Exercise >> Repeat the lines of the data exactly, from the first one through the one that contains "7.2 | +0.01 | 1.14 |".

──────── Material shown ────────
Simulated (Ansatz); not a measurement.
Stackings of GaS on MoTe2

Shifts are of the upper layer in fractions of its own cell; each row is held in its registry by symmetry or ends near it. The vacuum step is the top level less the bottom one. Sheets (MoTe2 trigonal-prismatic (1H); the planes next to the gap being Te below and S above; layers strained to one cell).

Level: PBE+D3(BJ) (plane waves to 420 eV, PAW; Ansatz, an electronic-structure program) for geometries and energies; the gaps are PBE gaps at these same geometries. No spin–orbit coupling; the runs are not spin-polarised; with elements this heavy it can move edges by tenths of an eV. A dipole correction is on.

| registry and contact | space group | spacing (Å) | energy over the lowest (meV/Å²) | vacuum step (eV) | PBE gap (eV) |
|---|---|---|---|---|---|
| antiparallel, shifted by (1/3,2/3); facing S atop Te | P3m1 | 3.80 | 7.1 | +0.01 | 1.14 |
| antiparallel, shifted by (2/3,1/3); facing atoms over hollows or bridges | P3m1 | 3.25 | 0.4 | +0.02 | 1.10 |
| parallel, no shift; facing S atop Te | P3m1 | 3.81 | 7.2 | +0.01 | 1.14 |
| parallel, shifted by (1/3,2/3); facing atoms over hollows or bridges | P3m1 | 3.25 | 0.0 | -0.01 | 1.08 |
────────

Response >>
Simulated (Ansatz); not a measurement.
Stackings of GaS on MoTe2

Shifts are of the upper layer in fractions of its own cell; each row is held in its registry by symmetry or ends near it. The vacuum step is the top level less the bottom one. Sheets (MoTe2 trigonal-prismatic (1H); the planes next to the gap being Te below and S above; layers strained to one cell).

Level: PBE+D3(BJ) (plane waves to 420 eV, PAW; Ansatz, an electronic-structure program) for geometries and energies; the gaps are PBE gaps at these same geometries. No spin–orbit coupling; the runs are not spin-polarised; with elements this heavy it can move edges by tenths of an eV. A dipole correction is on.

| registry and contact | space group | spacing (Å) | energy over the lowest (meV/Å²) | vacuum step (eV) | PBE gap (eV) |
|---|---|---|---|---|---|
| antiparallel, shifted by (1/3,2/3); facing S atop Te | P3m1 | 3.80 | 7.1 | +0.01 | 1.14 |
| antiparallel, shifted by (2/3,1/3); facing atoms over hollows or bridges | P3m1 | 3.25 | 0.4 | +0.02 | 1.10 |
| parallel, no shift; facing S atop Te | P3m1 | 3.81 | 7.2 | +0.01 | 1.14 |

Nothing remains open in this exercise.